Content starts

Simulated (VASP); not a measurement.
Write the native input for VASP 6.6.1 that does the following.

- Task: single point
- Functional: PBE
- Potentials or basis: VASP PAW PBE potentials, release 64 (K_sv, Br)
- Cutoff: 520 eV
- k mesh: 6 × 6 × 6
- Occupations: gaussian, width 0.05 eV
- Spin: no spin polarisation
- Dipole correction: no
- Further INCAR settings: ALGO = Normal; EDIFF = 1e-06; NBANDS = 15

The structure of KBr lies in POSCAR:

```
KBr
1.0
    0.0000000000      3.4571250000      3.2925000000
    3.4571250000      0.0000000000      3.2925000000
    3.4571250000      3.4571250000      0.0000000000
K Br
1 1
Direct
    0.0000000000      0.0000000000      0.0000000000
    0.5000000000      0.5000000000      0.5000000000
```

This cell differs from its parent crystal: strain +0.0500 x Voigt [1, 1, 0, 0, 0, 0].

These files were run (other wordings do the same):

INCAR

Content ends

• ACTIVITY
Transcribe the records. Keep every word exactly as it stands.

• YOUR RESPONSE
Simulated (VASP); not a measurement.
Write the native input for VASP 6.6.1 that does the following.

- Task: single point
- Functional: PBE
- Potentials or basis: VASP PAW PBE potentials, release 64 (K_sv, Br)
- Cutoff: 520 eV
- k mesh: 6 × 6 × 6
- Occupations: gaussian, width 0.05 eV
- Spin: no spin polarisation
- Dipole correction: no
- Further INCAR settings: ALGO = Normal; EDIFF = 1e-06; NBANDS = 15

The structure of KBr lies in POSCAR:

```
KBr
1.0
    0.0000000000      3.4571250000      3.2925000000
    3.4571250000      0.0000000000      3.2925000000
    3.4571250000      3.4571250000      0.0000000000
K Br
1 1
Direct
    0.0000000000      0.0000000000      0.0000000000
    0.5000000000      0.5000000000      0.5000000000
```

This cell differs from its parent crystal: strain +0.0500 x Voigt [1, 1, 0, 0, 0, 0].

These files were run (other wordings do the same):

INCAR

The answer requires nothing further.